━━ Supplied information
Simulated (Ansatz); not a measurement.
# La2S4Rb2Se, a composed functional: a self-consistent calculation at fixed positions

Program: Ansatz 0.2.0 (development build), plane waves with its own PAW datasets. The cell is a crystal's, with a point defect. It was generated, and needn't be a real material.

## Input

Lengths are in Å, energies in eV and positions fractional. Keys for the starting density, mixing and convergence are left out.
━━━━

→ **Exercise**: Please write out all the data above, exactly as it reads.

→ **Task result**:
Simulated (Ansatz); not a measurement.
# La2S4Rb2Se, a composed functional: a self-consistent calculation at fixed positions

Program: Ansatz 0.2.0 (development build), plane waves with its own PAW datasets. The cell is a crystal's, with a point defect. It was generated, and needn't be a real material.

## Input

Lengths are in Å, energies in eV and positions fractional. Keys for the starting density, mixing and convergence are left out.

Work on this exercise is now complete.